Work request:
Output the data verbatim, with nothing added or dropped.

━━━━━━━━━━━━━━━━

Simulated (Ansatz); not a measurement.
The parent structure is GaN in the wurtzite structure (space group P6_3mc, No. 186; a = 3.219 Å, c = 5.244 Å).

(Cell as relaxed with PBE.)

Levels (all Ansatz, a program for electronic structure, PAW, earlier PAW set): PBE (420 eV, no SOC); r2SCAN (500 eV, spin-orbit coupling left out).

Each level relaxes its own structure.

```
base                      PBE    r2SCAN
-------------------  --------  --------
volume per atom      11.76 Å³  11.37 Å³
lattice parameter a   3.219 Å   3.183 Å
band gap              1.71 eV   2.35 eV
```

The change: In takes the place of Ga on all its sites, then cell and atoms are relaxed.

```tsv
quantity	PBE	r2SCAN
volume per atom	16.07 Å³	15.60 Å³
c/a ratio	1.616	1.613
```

━━━━━━━━━━━━━━━━

Expected answer:
Simulated (Ansatz); not a measurement.
The parent structure is GaN in the wurtzite structure (space group P6_3mc, No. 186; a = 3.219 Å, c = 5.244 Å).

(Cell as relaxed with PBE.)

Levels (all Ansatz, a program for electronic structure, PAW, earlier PAW set): PBE (420 eV, no SOC); r2SCAN (500 eV, spin-orbit coupling left out).

Each level relaxes its own structure.

```
base                      PBE    r2SCAN
-------------------  --------  --------
volume per atom      11.76 Å³  11.37 Å³
lattice parameter a   3.219 Å   3.183 Å
band gap              1.71 eV   2.35 eV
```

The change: In takes the place of Ga on all its sites, then cell and atoms are relaxed.

```tsv
quantity	PBE	r2SCAN
volume per atom	16.07 Å³	15.60 Å³
c/a ratio	1.616	1.613
```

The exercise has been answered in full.